## Work task
Would you return all of this data exactly, leaving nothing out?

## Study material
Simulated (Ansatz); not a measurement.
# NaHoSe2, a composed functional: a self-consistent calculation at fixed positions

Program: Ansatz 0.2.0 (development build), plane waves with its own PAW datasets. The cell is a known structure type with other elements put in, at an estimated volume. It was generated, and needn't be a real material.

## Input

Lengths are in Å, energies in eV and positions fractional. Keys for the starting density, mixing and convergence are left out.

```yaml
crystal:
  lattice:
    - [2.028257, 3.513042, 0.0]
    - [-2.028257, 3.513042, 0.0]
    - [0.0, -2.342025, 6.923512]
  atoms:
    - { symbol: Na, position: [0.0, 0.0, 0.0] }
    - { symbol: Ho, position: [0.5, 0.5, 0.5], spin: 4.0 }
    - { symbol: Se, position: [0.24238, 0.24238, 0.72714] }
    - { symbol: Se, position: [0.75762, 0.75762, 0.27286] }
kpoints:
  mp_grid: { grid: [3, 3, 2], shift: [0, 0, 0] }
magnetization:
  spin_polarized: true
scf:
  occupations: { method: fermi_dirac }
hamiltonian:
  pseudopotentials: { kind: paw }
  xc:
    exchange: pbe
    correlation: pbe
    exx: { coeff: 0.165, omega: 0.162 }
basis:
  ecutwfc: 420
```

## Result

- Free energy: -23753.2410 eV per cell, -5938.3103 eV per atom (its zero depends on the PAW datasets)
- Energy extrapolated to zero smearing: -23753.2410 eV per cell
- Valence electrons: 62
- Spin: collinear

## Exercise answer
Simulated (Ansatz); not a measurement.
# NaHoSe2, a composed functional: a self-consistent calculation at fixed positions

Program: Ansatz 0.2.0 (development build), plane waves with its own PAW datasets. The cell is a known structure type with other elements put in, at an estimated volume. It was generated, and needn't be a real material.

## Input

Lengths are in Å, energies in eV and positions fractional. Keys for the starting density, mixing and convergence are left out.

```yaml
crystal:
  lattice:
    - [2.028257, 3.513042, 0.0]
    - [-2.028257, 3.513042, 0.0]
    - [0.0, -2.342025, 6.923512]
  atoms:
    - { symbol: Na, position: [0.0, 0.0, 0.0] }
    - { symbol: Ho, position: [0.5, 0.5, 0.5], spin: 4.0 }
    - { symbol: Se, position: [0.24238, 0.24238, 0.72714] }
    - { symbol: Se, position: [0.75762, 0.75762, 0.27286] }
kpoints:
  mp_grid: { grid: [3, 3, 2], shift: [0, 0, 0] }
magnetization:
  spin_polarized: true
scf:
  occupations: { method: fermi_dirac }
hamiltonian:
  pseudopotentials: { kind: paw }
  xc:
    exchange: pbe
    correlation: pbe
    exx: { coeff: 0.165, omega: 0.162 }
basis:
  ecutwfc: 420
```

## Result

- Free energy: -23753.2410 eV per cell, -5938.3103 eV per atom (its zero depends on the PAW datasets)
- Energy extrapolated to zero smearing: -23753.2410 eV per cell
- Valence electrons: 62
- Spin: collinear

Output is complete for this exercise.